▶ _Work order_
Every line of the data must be set down exactly as shown.

▶ _Data_
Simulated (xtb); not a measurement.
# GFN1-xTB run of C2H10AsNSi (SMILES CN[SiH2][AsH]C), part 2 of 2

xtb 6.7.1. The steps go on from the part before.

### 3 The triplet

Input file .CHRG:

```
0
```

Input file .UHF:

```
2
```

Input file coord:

▶ _Written solution_
Simulated (xtb); not a measurement.
# GFN1-xTB run of C2H10AsNSi (SMILES CN[SiH2][AsH]C), part 2 of 2

xtb 6.7.1. The steps go on from the part before.

### 3 The triplet

Input file .CHRG:

```
0
```

Input file .UHF:

```
2
```

Input file coord:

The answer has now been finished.